■ Task item:
Output the data exactly, with every line intact.

##### Input data

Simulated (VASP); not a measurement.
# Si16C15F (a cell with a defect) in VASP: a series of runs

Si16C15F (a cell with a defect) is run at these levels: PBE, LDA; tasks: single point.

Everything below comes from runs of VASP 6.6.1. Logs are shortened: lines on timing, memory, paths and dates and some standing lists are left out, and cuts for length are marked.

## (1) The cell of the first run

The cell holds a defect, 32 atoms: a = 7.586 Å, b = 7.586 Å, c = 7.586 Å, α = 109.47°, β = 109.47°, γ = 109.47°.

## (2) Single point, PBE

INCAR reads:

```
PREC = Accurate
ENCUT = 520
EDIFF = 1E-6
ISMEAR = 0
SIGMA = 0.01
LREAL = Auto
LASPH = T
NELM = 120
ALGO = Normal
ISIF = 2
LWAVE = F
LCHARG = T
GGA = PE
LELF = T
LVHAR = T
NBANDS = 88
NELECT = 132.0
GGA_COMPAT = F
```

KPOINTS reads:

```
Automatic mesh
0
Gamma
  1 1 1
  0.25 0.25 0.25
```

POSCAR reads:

##########

■ Expected answer:
Simulated (VASP); not a measurement.
# Si16C15F (a cell with a defect) in VASP: a series of runs

Si16C15F (a cell with a defect) is run at these levels: PBE, LDA; tasks: single point.

Everything below comes from runs of VASP 6.6.1. Logs are shortened: lines on timing, memory, paths and dates and some standing lists are left out, and cuts for length are marked.

## (1) The cell of the first run

The cell holds a defect, 32 atoms: a = 7.586 Å, b = 7.586 Å, c = 7.586 Å, α = 109.47°, β = 109.47°, γ = 109.47°.

## (2) Single point, PBE

INCAR reads:

```
PREC = Accurate
ENCUT = 520
EDIFF = 1E-6
ISMEAR = 0
SIGMA = 0.01
LREAL = Auto
LASPH = T
NELM = 120
ALGO = Normal
ISIF = 2
LWAVE = F
LCHARG = T
GGA = PE
LELF = T
LVHAR = T
NBANDS = 88
NELECT = 132.0
GGA_COMPAT = F
```

KPOINTS reads:

```
Automatic mesh
0
Gamma
  1 1 1
  0.25 0.25 0.25
```

POSCAR reads:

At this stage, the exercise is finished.